-- Extracted entries --
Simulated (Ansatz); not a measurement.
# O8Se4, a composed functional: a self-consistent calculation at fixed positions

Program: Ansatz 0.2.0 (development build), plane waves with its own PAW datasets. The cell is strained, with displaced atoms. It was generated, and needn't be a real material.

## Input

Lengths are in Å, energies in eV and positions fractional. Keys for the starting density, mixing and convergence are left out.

-- Requirement --
A verbatim copy of all the records is required. Write it out in full.

-- Result --
Simulated (Ansatz); not a measurement.
# O8Se4, a composed functional: a self-consistent calculation at fixed positions

Program: Ansatz 0.2.0 (development build), plane waves with its own PAW datasets. The cell is strained, with displaced atoms. It was generated, and needn't be a real material.

## Input

Lengths are in Å, energies in eV and positions fractional. Keys for the starting density, mixing and convergence are left out.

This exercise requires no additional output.